WORK INSTRUCTION =
From the entries below, reproduce exactly the line containing "Calculation: PBE GGA, VASP's", the line containing "Q: How do energy", and every line in between, with nothing added.

EXTRACTED DATA =
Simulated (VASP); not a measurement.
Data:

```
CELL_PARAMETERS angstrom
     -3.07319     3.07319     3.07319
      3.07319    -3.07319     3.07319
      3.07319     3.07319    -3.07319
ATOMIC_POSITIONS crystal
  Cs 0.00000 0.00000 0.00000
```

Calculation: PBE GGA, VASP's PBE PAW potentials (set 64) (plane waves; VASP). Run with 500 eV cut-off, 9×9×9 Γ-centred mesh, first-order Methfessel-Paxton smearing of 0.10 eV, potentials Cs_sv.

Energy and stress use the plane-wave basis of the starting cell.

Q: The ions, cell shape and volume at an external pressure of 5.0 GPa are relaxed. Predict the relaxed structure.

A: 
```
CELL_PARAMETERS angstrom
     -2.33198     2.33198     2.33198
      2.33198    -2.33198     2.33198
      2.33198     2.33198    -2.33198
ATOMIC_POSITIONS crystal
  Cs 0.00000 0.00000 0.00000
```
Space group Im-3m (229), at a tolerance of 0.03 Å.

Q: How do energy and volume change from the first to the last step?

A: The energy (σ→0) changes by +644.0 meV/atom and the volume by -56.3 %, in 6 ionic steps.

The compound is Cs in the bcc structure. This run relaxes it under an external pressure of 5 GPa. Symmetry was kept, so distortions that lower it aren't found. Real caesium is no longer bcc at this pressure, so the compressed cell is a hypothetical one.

EXPECTED ANSWER =
Calculation: PBE GGA, VASP's PBE PAW potentials (set 64) (plane waves; VASP). Run with 500 eV cut-off, 9×9×9 Γ-centred mesh, first-order Methfessel-Paxton smearing of 0.10 eV, potentials Cs_sv.

Energy and stress use the plane-wave basis of the starting cell.

Q: The ions, cell shape and volume at an external pressure of 5.0 GPa are relaxed. Predict the relaxed structure.

A: 
```
CELL_PARAMETERS angstrom
     -2.33198     2.33198     2.33198
      2.33198    -2.33198     2.33198
      2.33198     2.33198    -2.33198
ATOMIC_POSITIONS crystal
  Cs 0.00000 0.00000 0.00000
```
Space group Im-3m (229), at a tolerance of 0.03 Å.

Q: How do energy and volume change from the first to the last step?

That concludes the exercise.